WORK INSTRUCTION. With spelling and spacing unchanged, write out each line of the material.

SUPPLIED ENTRIES.
'''

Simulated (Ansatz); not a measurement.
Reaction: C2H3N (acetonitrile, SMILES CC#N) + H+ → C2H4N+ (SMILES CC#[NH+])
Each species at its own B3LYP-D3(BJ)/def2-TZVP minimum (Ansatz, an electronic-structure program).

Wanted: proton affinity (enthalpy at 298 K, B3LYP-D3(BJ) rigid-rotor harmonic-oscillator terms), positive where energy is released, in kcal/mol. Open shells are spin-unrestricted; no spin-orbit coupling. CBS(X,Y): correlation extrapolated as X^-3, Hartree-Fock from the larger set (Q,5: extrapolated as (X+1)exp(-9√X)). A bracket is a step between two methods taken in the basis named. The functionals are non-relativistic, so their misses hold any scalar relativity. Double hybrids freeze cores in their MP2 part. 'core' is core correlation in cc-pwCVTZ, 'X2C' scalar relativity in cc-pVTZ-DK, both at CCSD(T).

'''

ANSWER AREA.
Simulated (Ansatz); not a measurement.
Reaction: C2H3N (acetonitrile, SMILES CC#N) + H+ → C2H4N+ (SMILES CC#[NH+])
Each species at its own B3LYP-D3(BJ)/def2-TZVP minimum (Ansatz, an electronic-structure program).

Wanted: proton affinity (enthalpy at 298 K, B3LYP-D3(BJ) rigid-rotor harmonic-oscillator terms), positive where energy is released, in kcal/mol. Open shells are spin-unrestricted; no spin-orbit coupling. CBS(X,Y): correlation extrapolated as X^-3, Hartree-Fock from the larger set (Q,5: extrapolated as (X+1)exp(-9√X)). A bracket is a step between two methods taken in the basis named. The functionals are non-relativistic, so their misses hold any scalar relativity. Double hybrids freeze cores in their MP2 part. 'core' is core correlation in cc-pwCVTZ, 'X2C' scalar relativity in cc-pVTZ-DK, both at CCSD(T).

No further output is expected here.